• [Study material]:
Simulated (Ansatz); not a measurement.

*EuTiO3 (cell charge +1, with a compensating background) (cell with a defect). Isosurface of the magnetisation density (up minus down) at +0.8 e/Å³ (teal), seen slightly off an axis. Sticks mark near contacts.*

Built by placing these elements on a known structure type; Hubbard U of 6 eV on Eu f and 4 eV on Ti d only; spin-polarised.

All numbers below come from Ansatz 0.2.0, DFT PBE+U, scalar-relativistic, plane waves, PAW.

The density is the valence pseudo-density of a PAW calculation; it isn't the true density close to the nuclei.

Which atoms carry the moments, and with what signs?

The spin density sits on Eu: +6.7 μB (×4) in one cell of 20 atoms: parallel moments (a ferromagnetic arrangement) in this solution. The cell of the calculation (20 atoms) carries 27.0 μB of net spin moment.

• [Requirement]:
When the entries above are retyped, each line must stay exactly as it is.

• [Answer section]:
Simulated (Ansatz); not a measurement.

*EuTiO3 (cell charge +1, with a compensating background) (cell with a defect). Isosurface of the magnetisation density (up minus down) at +0.8 e/Å³ (teal), seen slightly off an axis. Sticks mark near contacts.*

Built by placing these elements on a known structure type; Hubbard U of 6 eV on Eu f and 4 eV on Ti d only; spin-polarised.

All numbers below come from Ansatz 0.2.0, DFT PBE+U, scalar-relativistic, plane waves, PAW.

The density is the valence pseudo-density of a PAW calculation; it isn't the true density close to the nuclei.

Which atoms carry the moments, and with what signs?

The spin density sits on Eu: +6.7 μB (×4) in one cell of 20 atoms: parallel moments (a ferromagnetic arrangement) in this solution. The cell of the calculation (20 atoms) carries 27.0 μB of net spin moment.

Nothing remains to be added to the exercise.